Work request -
First find the line with "600 | 420 |" in the entries below, then set down exactly every line through the line with "VASP's potentials were", that line included.

Provided data -
--------------------------------------------------
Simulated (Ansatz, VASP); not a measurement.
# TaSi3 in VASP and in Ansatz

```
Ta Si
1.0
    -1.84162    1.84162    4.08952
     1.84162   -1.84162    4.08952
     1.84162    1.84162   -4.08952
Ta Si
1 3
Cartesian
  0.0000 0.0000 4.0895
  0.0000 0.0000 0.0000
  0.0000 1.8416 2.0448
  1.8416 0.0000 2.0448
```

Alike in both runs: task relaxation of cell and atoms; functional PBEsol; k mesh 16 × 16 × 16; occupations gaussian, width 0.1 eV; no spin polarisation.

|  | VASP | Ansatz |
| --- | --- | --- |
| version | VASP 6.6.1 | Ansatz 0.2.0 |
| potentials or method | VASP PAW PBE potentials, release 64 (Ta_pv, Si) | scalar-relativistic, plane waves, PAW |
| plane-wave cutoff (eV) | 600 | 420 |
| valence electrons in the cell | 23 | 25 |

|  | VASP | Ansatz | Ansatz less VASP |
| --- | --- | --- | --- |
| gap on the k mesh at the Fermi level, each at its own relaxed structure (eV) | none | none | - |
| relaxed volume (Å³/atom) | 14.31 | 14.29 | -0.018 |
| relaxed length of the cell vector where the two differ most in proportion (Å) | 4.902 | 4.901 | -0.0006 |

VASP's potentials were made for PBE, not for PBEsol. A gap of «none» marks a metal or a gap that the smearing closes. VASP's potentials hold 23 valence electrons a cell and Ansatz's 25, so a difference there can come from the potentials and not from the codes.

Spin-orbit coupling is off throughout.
--------------------------------------------------

Expected answer -
| plane-wave cutoff (eV) | 600 | 420 |
| valence electrons in the cell | 23 | 25 |

|  | VASP | Ansatz | Ansatz less VASP |
| --- | --- | --- | --- |
| gap on the k mesh at the Fermi level, each at its own relaxed structure (eV) | none | none | - |
| relaxed volume (Å³/atom) | 14.31 | 14.29 | -0.018 |
| relaxed length of the cell vector where the two differ most in proportion (Å) | 4.902 | 4.901 | -0.0006 |

VASP's potentials were made for PBE, not for PBEsol. A gap of «none» marks a metal or a gap that the smearing closes. VASP's potentials hold 23 valence electrons a cell and Ansatz's 25, so a difference there can come from the potentials and not from the codes.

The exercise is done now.